Required action
The required output is every record, written out exactly.

Dataset
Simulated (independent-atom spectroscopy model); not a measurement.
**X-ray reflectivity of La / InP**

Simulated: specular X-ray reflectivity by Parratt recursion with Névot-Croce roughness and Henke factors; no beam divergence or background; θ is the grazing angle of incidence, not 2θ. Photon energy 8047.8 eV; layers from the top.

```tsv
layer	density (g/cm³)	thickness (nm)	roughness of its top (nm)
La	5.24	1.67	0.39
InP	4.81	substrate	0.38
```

Worked solution
Simulated (independent-atom spectroscopy model); not a measurement.
**X-ray reflectivity of La / InP**

Simulated: specular X-ray reflectivity by Parratt recursion with Névot-Croce roughness and Henke factors; no beam divergence or background; θ is the grazing angle of incidence, not 2θ. Photon energy 8047.8 eV; layers from the top.

```tsv
layer	density (g/cm³)	thickness (nm)	roughness of its top (nm)
La	5.24	1.67	0.39
InP	4.81	substrate	0.38
```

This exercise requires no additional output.